------------------------------------
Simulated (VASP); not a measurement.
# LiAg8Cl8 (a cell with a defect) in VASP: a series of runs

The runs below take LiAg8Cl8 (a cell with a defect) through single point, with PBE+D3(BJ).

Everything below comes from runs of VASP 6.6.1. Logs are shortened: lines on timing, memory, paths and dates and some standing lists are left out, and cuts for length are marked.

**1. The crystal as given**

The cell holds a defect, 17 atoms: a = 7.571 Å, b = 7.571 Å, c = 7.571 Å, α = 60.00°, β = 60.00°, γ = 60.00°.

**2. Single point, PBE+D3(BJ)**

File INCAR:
------------------------------------

• **Work request**: Repeat every entry exactly. Nothing may be dropped.

• **Answer box**:
Simulated (VASP); not a measurement.
# LiAg8Cl8 (a cell with a defect) in VASP: a series of runs

The runs below take LiAg8Cl8 (a cell with a defect) through single point, with PBE+D3(BJ).

Everything below comes from runs of VASP 6.6.1. Logs are shortened: lines on timing, memory, paths and dates and some standing lists are left out, and cuts for length are marked.

**1. The crystal as given**

The cell holds a defect, 17 atoms: a = 7.571 Å, b = 7.571 Å, c = 7.571 Å, α = 60.00°, β = 60.00°, γ = 60.00°.

**2. Single point, PBE+D3(BJ)**

File INCAR:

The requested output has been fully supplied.